*** Source data Section Begins ***

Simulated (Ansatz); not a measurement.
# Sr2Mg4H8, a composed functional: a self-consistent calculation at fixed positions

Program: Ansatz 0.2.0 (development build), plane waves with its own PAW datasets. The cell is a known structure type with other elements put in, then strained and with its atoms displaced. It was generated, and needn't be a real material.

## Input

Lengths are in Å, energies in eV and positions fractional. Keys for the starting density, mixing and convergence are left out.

*** Source data Section Ends ***

Requirement:
All of the material should be duplicated exactly.

Response box:
Simulated (Ansatz); not a measurement.
# Sr2Mg4H8, a composed functional: a self-consistent calculation at fixed positions

Program: Ansatz 0.2.0 (development build), plane waves with its own PAW datasets. The cell is a known structure type with other elements put in, then strained and with its atoms displaced. It was generated, and needn't be a real material.

## Input

Lengths are in Å, energies in eV and positions fractional. Keys for the starting density, mixing and convergence are left out.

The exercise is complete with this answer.